■ **ASSIGNMENT**: Word for word, restate the entries below from their first line through the line that contains "The cell has".

■ **DATA SUPPLIED**:
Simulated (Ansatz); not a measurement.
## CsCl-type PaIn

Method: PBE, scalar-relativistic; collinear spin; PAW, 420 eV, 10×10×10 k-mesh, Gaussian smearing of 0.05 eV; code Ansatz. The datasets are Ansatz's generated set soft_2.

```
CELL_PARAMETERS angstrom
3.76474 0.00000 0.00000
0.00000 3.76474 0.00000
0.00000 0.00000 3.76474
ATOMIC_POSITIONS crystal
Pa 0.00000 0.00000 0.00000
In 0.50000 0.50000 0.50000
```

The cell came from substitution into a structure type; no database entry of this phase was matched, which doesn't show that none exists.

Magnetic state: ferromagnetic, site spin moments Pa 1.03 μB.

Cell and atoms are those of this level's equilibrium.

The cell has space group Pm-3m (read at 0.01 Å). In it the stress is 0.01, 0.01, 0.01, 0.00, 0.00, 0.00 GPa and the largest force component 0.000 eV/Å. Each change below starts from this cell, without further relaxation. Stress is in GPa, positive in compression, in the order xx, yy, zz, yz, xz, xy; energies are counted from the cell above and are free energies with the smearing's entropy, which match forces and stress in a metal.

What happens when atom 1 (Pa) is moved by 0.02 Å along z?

■ **EXERCISE RESPONSE**:
Simulated (Ansatz); not a measurement.
## CsCl-type PaIn

Method: PBE, scalar-relativistic; collinear spin; PAW, 420 eV, 10×10×10 k-mesh, Gaussian smearing of 0.05 eV; code Ansatz. The datasets are Ansatz's generated set soft_2.

```
CELL_PARAMETERS angstrom
3.76474 0.00000 0.00000
0.00000 3.76474 0.00000
0.00000 0.00000 3.76474
ATOMIC_POSITIONS crystal
Pa 0.00000 0.00000 0.00000
In 0.50000 0.50000 0.50000
```

The cell came from substitution into a structure type; no database entry of this phase was matched, which doesn't show that none exists.

Magnetic state: ferromagnetic, site spin moments Pa 1.03 μB.

Cell and atoms are those of this level's equilibrium.

The cell has space group Pm-3m (read at 0.01 Å). In it the stress is 0.01, 0.01, 0.01, 0.00, 0.00, 0.00 GPa and the largest force component 0.000 eV/Å. Each change below starts from this cell, without further relaxation. Stress is in GPa, positive in compression, in the order xx, yy, zz, yz, xz, xy; energies are counted from the cell above and are free energies with the smearing's entropy, which match forces and stress in a metal.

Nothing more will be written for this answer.